**Action item:**
Set down exactly the lines of the records from the top to the line containing "5.60 | 7.76 |"; include both.

-- Exercise data follows --

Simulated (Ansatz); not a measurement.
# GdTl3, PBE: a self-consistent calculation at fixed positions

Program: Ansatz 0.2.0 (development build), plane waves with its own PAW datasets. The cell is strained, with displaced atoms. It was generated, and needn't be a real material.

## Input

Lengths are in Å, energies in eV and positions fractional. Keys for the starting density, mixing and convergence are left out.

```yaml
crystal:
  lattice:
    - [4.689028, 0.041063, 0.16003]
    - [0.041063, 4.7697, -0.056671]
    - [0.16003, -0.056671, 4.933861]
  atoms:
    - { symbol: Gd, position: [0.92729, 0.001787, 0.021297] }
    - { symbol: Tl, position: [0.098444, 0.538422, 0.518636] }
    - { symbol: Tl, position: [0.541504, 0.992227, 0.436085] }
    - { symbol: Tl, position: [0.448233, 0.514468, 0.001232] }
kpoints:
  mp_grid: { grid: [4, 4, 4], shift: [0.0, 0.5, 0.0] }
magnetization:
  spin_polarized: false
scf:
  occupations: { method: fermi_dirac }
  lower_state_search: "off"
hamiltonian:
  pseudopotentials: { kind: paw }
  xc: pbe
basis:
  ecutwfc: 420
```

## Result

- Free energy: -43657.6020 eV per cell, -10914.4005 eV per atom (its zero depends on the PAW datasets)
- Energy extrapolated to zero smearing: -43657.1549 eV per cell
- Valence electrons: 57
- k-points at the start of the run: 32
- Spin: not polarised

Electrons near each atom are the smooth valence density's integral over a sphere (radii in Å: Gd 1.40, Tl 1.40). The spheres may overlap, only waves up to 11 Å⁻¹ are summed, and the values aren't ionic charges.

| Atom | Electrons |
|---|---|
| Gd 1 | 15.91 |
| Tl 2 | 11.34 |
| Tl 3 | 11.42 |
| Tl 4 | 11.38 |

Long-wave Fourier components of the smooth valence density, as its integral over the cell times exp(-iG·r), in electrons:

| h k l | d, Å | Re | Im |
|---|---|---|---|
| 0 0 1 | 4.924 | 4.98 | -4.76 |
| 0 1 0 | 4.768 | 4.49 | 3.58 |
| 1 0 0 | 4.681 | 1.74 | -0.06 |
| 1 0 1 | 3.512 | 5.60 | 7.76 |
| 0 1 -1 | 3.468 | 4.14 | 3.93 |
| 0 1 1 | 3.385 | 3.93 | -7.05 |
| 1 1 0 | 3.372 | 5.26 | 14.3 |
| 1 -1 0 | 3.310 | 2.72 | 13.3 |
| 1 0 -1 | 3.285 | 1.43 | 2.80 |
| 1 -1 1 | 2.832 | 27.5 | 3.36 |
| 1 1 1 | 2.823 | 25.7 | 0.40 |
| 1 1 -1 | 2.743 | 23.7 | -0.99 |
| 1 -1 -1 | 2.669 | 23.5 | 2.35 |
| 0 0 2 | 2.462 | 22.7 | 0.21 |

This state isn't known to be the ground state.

-- Exercise data concluded --

**Response box:**
Simulated (Ansatz); not a measurement.
# GdTl3, PBE: a self-consistent calculation at fixed positions

Program: Ansatz 0.2.0 (development build), plane waves with its own PAW datasets. The cell is strained, with displaced atoms. It was generated, and needn't be a real material.

## Input

Lengths are in Å, energies in eV and positions fractional. Keys for the starting density, mixing and convergence are left out.

```yaml
crystal:
  lattice:
    - [4.689028, 0.041063, 0.16003]
    - [0.041063, 4.7697, -0.056671]
    - [0.16003, -0.056671, 4.933861]
  atoms:
    - { symbol: Gd, position: [0.92729, 0.001787, 0.021297] }
    - { symbol: Tl, position: [0.098444, 0.538422, 0.518636] }
    - { symbol: Tl, position: [0.541504, 0.992227, 0.436085] }
    - { symbol: Tl, position: [0.448233, 0.514468, 0.001232] }
kpoints:
  mp_grid: { grid: [4, 4, 4], shift: [0.0, 0.5, 0.0] }
magnetization:
  spin_polarized: false
scf:
  occupations: { method: fermi_dirac }
  lower_state_search: "off"
hamiltonian:
  pseudopotentials: { kind: paw }
  xc: pbe
basis:
  ecutwfc: 420
```

## Result

- Free energy: -43657.6020 eV per cell, -10914.4005 eV per atom (its zero depends on the PAW datasets)
- Energy extrapolated to zero smearing: -43657.1549 eV per cell
- Valence electrons: 57
- k-points at the start of the run: 32
- Spin: not polarised

Electrons near each atom are the smooth valence density's integral over a sphere (radii in Å: Gd 1.40, Tl 1.40). The spheres may overlap, only waves up to 11 Å⁻¹ are summed, and the values aren't ionic charges.

| Atom | Electrons |
|---|---|
| Gd 1 | 15.91 |
| Tl 2 | 11.34 |
| Tl 3 | 11.42 |
| Tl 4 | 11.38 |

Long-wave Fourier components of the smooth valence density, as its integral over the cell times exp(-iG·r), in electrons:

| h k l | d, Å | Re | Im |
|---|---|---|---|
| 0 0 1 | 4.924 | 4.98 | -4.76 |
| 0 1 0 | 4.768 | 4.49 | 3.58 |
| 1 0 0 | 4.681 | 1.74 | -0.06 |
| 1 0 1 | 3.512 | 5.60 | 7.76 |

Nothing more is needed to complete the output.